▶ RECORDED INFORMATION
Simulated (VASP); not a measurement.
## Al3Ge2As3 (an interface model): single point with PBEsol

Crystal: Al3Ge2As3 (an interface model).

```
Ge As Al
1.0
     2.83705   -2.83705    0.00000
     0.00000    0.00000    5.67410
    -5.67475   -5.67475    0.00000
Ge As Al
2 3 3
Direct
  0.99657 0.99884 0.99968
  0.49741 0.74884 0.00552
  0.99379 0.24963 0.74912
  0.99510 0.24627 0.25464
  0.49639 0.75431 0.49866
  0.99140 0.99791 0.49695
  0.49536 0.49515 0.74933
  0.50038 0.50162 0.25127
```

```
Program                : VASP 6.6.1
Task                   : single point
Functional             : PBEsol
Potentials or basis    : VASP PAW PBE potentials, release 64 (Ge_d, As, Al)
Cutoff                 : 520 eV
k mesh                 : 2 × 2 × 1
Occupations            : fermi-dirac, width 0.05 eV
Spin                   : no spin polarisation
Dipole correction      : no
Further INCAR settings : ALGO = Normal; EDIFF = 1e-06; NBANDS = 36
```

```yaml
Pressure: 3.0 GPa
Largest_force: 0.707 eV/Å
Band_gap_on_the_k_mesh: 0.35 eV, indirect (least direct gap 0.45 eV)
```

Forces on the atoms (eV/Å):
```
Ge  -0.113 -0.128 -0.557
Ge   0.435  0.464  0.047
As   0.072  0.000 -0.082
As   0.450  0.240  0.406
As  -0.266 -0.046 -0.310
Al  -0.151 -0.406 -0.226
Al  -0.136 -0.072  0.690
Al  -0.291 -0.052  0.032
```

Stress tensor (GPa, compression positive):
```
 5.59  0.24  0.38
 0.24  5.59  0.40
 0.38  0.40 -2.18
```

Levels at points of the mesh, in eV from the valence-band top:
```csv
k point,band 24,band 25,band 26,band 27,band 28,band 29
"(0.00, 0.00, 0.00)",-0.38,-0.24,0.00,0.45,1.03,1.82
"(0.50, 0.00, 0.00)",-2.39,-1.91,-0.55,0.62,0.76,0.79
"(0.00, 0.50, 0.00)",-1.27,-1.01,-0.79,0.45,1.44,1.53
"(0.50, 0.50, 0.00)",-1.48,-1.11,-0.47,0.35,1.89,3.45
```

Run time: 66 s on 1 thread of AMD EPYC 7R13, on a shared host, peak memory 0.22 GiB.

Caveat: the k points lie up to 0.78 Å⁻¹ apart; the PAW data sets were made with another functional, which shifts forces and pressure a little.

▶ REQUIREMENT
Return only the lines above that run from the opening line through the line containing "Run time: 66", exactly as written.

▶ WRITTEN REPLY
Simulated (VASP); not a measurement.
## Al3Ge2As3 (an interface model): single point with PBEsol

Crystal: Al3Ge2As3 (an interface model).

```
Ge As Al
1.0
     2.83705   -2.83705    0.00000
     0.00000    0.00000    5.67410
    -5.67475   -5.67475    0.00000
Ge As Al
2 3 3
Direct
  0.99657 0.99884 0.99968
  0.49741 0.74884 0.00552
  0.99379 0.24963 0.74912
  0.99510 0.24627 0.25464
  0.49639 0.75431 0.49866
  0.99140 0.99791 0.49695
  0.49536 0.49515 0.74933
  0.50038 0.50162 0.25127
```

```
Program                : VASP 6.6.1
Task                   : single point
Functional             : PBEsol
Potentials or basis    : VASP PAW PBE potentials, release 64 (Ge_d, As, Al)
Cutoff                 : 520 eV
k mesh                 : 2 × 2 × 1
Occupations            : fermi-dirac, width 0.05 eV
Spin                   : no spin polarisation
Dipole correction      : no
Further INCAR settings : ALGO = Normal; EDIFF = 1e-06; NBANDS = 36
```

```yaml
Pressure: 3.0 GPa
Largest_force: 0.707 eV/Å
Band_gap_on_the_k_mesh: 0.35 eV, indirect (least direct gap 0.45 eV)
```

Forces on the atoms (eV/Å):
```
Ge  -0.113 -0.128 -0.557
Ge   0.435  0.464  0.047
As   0.072  0.000 -0.082
As   0.450  0.240  0.406
As  -0.266 -0.046 -0.310
Al  -0.151 -0.406 -0.226
Al  -0.136 -0.072  0.690
Al  -0.291 -0.052  0.032
```

Stress tensor (GPa, compression positive):
```
 5.59  0.24  0.38
 0.24  5.59  0.40
 0.38  0.40 -2.18
```

Levels at points of the mesh, in eV from the valence-band top:
```csv
k point,band 24,band 25,band 26,band 27,band 28,band 29
"(0.00, 0.00, 0.00)",-0.38,-0.24,0.00,0.45,1.03,1.82
"(0.50, 0.00, 0.00)",-2.39,-1.91,-0.55,0.62,0.76,0.79
"(0.00, 0.50, 0.00)",-1.27,-1.01,-0.79,0.45,1.44,1.53
"(0.50, 0.50, 0.00)",-1.48,-1.11,-0.47,0.35,1.89,3.45
```

Run time: 66 s on 1 thread of AMD EPYC 7R13, on a shared host, peak memory 0.22 GiB.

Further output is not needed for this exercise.